**TASK ITEM**
Restate word for word the entries below, starting with the line with "Does AlNi3 prefer" and continuing through the line with "Symmetry: Pm-3m, No.". Include both of those lines and no others.

**SOURCE INFORMATION**
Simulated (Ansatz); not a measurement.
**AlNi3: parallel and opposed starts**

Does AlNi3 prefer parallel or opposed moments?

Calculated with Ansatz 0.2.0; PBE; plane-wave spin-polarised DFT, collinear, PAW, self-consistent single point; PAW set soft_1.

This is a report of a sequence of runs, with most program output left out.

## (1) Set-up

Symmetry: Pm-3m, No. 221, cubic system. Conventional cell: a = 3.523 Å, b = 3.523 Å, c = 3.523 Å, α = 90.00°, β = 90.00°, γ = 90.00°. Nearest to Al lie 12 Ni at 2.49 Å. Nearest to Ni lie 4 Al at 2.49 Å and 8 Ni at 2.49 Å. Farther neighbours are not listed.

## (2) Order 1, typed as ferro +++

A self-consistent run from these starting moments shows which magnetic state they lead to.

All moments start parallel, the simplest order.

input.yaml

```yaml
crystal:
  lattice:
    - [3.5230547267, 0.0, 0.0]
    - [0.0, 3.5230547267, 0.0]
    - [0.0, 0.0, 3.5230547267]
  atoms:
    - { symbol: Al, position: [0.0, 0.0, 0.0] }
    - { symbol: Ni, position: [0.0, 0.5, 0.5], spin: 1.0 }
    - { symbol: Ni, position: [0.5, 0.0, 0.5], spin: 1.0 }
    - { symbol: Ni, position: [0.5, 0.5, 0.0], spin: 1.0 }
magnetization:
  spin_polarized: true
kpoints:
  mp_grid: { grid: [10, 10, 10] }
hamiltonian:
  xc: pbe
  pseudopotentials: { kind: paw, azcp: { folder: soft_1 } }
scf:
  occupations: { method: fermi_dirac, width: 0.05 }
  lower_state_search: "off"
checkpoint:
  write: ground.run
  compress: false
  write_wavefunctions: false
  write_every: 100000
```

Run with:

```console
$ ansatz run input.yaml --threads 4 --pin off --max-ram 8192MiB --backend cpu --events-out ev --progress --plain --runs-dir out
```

**TASK SOLUTION**
Does AlNi3 prefer parallel or opposed moments?

Calculated with Ansatz 0.2.0; PBE; plane-wave spin-polarised DFT, collinear, PAW, self-consistent single point; PAW set soft_1.

This is a report of a sequence of runs, with most program output left out.

## (1) Set-up

Symmetry: Pm-3m, No. 221, cubic system. Conventional cell: a = 3.523 Å, b = 3.523 Å, c = 3.523 Å, α = 90.00°, β = 90.00°, γ = 90.00°. Nearest to Al lie 12 Ni at 2.49 Å. Nearest to Ni lie 4 Al at 2.49 Å and 8 Ni at 2.49 Å. Farther neighbours are not listed.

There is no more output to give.